● **RECORDED DATA**:
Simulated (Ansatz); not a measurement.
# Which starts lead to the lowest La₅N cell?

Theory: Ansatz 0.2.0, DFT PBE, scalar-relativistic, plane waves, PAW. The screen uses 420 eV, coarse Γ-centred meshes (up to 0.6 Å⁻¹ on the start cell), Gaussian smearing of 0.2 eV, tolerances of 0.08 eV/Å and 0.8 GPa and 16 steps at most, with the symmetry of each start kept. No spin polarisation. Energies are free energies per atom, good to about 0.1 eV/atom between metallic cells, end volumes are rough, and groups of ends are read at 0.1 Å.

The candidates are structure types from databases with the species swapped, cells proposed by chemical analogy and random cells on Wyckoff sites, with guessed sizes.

● **ACTION ITEM**: Every entry above must be reproduced word for word.

● **TASK RESULT**:
Simulated (Ansatz); not a measurement.
# Which starts lead to the lowest La₅N cell?

Theory: Ansatz 0.2.0, DFT PBE, scalar-relativistic, plane waves, PAW. The screen uses 420 eV, coarse Γ-centred meshes (up to 0.6 Å⁻¹ on the start cell), Gaussian smearing of 0.2 eV, tolerances of 0.08 eV/Å and 0.8 GPa and 16 steps at most, with the symmetry of each start kept. No spin polarisation. Energies are free energies per atom, good to about 0.1 eV/atom between metallic cells, end volumes are rough, and groups of ends are read at 0.1 Å.

The candidates are structure types from databases with the species swapped, cells proposed by chemical analogy and random cells on Wyckoff sites, with guessed sizes.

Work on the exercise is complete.